WORK ITEM >> Every line between the top of the data below and the line with "The cutoff is", both ends included, must be retyped exactly.

DATA SECTION >>
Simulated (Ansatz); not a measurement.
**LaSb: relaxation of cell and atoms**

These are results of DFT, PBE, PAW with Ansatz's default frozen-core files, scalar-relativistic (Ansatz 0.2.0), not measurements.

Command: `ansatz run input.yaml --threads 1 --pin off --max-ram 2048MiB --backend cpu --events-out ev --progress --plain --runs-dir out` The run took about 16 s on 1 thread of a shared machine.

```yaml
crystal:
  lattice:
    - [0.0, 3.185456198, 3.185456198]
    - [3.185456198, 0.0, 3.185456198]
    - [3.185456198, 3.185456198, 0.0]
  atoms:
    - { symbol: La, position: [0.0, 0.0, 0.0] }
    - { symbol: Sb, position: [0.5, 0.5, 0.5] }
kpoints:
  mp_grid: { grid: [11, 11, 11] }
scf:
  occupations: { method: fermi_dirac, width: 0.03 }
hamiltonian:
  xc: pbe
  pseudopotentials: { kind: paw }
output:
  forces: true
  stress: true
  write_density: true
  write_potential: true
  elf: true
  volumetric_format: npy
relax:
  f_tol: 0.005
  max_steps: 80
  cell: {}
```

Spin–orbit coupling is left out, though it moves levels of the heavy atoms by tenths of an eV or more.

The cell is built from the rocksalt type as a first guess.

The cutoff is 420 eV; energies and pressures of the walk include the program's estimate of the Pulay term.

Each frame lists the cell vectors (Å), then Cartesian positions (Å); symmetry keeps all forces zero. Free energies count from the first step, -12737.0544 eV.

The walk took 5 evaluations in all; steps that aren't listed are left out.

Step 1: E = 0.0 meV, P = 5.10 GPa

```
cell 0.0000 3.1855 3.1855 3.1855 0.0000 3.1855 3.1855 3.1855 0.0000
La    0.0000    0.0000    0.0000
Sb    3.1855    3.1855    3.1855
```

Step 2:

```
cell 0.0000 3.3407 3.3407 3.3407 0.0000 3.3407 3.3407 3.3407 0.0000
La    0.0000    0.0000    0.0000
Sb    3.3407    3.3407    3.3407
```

EXERCISE RESULT >>
Simulated (Ansatz); not a measurement.
**LaSb: relaxation of cell and atoms**

These are results of DFT, PBE, PAW with Ansatz's default frozen-core files, scalar-relativistic (Ansatz 0.2.0), not measurements.

Command: `ansatz run input.yaml --threads 1 --pin off --max-ram 2048MiB --backend cpu --events-out ev --progress --plain --runs-dir out` The run took about 16 s on 1 thread of a shared machine.

```yaml
crystal:
  lattice:
    - [0.0, 3.185456198, 3.185456198]
    - [3.185456198, 0.0, 3.185456198]
    - [3.185456198, 3.185456198, 0.0]
  atoms:
    - { symbol: La, position: [0.0, 0.0, 0.0] }
    - { symbol: Sb, position: [0.5, 0.5, 0.5] }
kpoints:
  mp_grid: { grid: [11, 11, 11] }
scf:
  occupations: { method: fermi_dirac, width: 0.03 }
hamiltonian:
  xc: pbe
  pseudopotentials: { kind: paw }
output:
  forces: true
  stress: true
  write_density: true
  write_potential: true
  elf: true
  volumetric_format: npy
relax:
  f_tol: 0.005
  max_steps: 80
  cell: {}
```

Spin–orbit coupling is left out, though it moves levels of the heavy atoms by tenths of an eV or more.

The cell is built from the rocksalt type as a first guess.

The cutoff is 420 eV; energies and pressures of the walk include the program's estimate of the Pulay term.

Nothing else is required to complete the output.